◆ ◆ ◆
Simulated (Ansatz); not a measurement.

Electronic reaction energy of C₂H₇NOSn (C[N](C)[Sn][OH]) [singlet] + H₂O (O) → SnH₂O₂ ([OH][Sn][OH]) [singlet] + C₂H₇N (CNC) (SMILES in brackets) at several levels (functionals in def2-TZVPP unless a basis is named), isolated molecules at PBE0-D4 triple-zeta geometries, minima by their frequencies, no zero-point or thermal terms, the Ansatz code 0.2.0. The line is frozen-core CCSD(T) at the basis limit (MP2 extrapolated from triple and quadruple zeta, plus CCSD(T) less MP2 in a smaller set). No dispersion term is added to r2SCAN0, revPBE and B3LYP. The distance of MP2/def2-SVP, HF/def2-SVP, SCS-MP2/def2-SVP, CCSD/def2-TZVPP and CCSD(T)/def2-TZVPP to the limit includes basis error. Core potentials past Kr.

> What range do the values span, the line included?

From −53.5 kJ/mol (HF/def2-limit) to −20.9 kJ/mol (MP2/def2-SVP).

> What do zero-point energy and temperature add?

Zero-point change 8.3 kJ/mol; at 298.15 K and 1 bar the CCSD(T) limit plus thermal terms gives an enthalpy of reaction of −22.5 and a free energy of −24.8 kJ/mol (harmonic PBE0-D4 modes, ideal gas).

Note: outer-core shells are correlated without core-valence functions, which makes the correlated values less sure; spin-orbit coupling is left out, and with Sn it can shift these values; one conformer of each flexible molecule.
◆ ◆ ◆

_ASSIGNED TASK_
Give again, exactly as written, the lines running from the first line of the data above through the line that contains "Zero-point change 8.3".

_RESPONSE_
Simulated (Ansatz); not a measurement.

Electronic reaction energy of C₂H₇NOSn (C[N](C)[Sn][OH]) [singlet] + H₂O (O) → SnH₂O₂ ([OH][Sn][OH]) [singlet] + C₂H₇N (CNC) (SMILES in brackets) at several levels (functionals in def2-TZVPP unless a basis is named), isolated molecules at PBE0-D4 triple-zeta geometries, minima by their frequencies, no zero-point or thermal terms, the Ansatz code 0.2.0. The line is frozen-core CCSD(T) at the basis limit (MP2 extrapolated from triple and quadruple zeta, plus CCSD(T) less MP2 in a smaller set). No dispersion term is added to r2SCAN0, revPBE and B3LYP. The distance of MP2/def2-SVP, HF/def2-SVP, SCS-MP2/def2-SVP, CCSD/def2-TZVPP and CCSD(T)/def2-TZVPP to the limit includes basis error. Core potentials past Kr.

> What range do the values span, the line included?

From −53.5 kJ/mol (HF/def2-limit) to −20.9 kJ/mol (MP2/def2-SVP).

> What do zero-point energy and temperature add?

Zero-point change 8.3 kJ/mol; at 298.15 K and 1 bar the CCSD(T) limit plus thermal terms gives an enthalpy of reaction of −22.5 and a free energy of −24.8 kJ/mol (harmonic PBE0-D4 modes, ideal gas).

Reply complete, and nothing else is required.